::::

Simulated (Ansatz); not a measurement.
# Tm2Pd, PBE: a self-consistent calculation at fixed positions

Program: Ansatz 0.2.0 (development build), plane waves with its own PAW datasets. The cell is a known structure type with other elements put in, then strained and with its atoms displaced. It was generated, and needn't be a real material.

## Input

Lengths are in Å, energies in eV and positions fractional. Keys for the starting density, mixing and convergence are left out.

::::

BRIEF
Exactly as they stand above, write out all the entries again.

EXERCISE RESPONSE
Simulated (Ansatz); not a measurement.
# Tm2Pd, PBE: a self-consistent calculation at fixed positions

Program: Ansatz 0.2.0 (development build), plane waves with its own PAW datasets. The cell is a known structure type with other elements put in, then strained and with its atoms displaced. It was generated, and needn't be a real material.

## Input

Lengths are in Å, energies in eV and positions fractional. Keys for the starting density, mixing and convergence are left out.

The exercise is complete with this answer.